**STUDY MATERIAL:**
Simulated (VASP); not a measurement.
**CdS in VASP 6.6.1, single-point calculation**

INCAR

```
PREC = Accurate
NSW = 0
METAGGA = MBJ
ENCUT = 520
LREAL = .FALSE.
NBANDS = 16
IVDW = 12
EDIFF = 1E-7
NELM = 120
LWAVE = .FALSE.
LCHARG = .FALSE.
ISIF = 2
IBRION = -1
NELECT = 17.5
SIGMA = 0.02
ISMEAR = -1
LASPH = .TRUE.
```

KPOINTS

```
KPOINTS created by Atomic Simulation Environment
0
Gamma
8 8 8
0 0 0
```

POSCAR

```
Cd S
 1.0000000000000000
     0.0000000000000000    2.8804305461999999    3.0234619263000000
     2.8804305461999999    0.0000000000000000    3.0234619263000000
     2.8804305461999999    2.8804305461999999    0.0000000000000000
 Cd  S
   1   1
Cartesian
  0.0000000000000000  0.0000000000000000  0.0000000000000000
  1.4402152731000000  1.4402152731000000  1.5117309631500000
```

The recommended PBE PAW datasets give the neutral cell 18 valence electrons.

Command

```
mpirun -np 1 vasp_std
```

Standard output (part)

**REQUIRED ACTION:** Output the material again, line for line.

**RESULT:**
Simulated (VASP); not a measurement.
**CdS in VASP 6.6.1, single-point calculation**

INCAR

```
PREC = Accurate
NSW = 0
METAGGA = MBJ
ENCUT = 520
LREAL = .FALSE.
NBANDS = 16
IVDW = 12
EDIFF = 1E-7
NELM = 120
LWAVE = .FALSE.
LCHARG = .FALSE.
ISIF = 2
IBRION = -1
NELECT = 17.5
SIGMA = 0.02
ISMEAR = -1
LASPH = .TRUE.
```

KPOINTS

```
KPOINTS created by Atomic Simulation Environment
0
Gamma
8 8 8
0 0 0
```

POSCAR

```
Cd S
 1.0000000000000000
     0.0000000000000000    2.8804305461999999    3.0234619263000000
     2.8804305461999999    0.0000000000000000    3.0234619263000000
     2.8804305461999999    2.8804305461999999    0.0000000000000000
 Cd  S
   1   1
Cartesian
  0.0000000000000000  0.0000000000000000  0.0000000000000000
  1.4402152731000000  1.4402152731000000  1.5117309631500000
```

The recommended PBE PAW datasets give the neutral cell 18 valence electrons.

Command

```
mpirun -np 1 vasp_std
```

Standard output (part)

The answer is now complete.